**WORK ORDER:** Reproduce every entry exactly as shown.

(Beginning of PROVIDED INFORMATION)
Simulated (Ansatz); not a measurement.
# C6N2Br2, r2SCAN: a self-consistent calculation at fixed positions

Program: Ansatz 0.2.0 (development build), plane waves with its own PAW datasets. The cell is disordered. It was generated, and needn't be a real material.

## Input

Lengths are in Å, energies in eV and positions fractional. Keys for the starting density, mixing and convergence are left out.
(End of PROVIDED INFORMATION)

**RESPONSE AREA:**
Simulated (Ansatz); not a measurement.
# C6N2Br2, r2SCAN: a self-consistent calculation at fixed positions

Program: Ansatz 0.2.0 (development build), plane waves with its own PAW datasets. The cell is disordered. It was generated, and needn't be a real material.

## Input

Lengths are in Å, energies in eV and positions fractional. Keys for the starting density, mixing and convergence are left out.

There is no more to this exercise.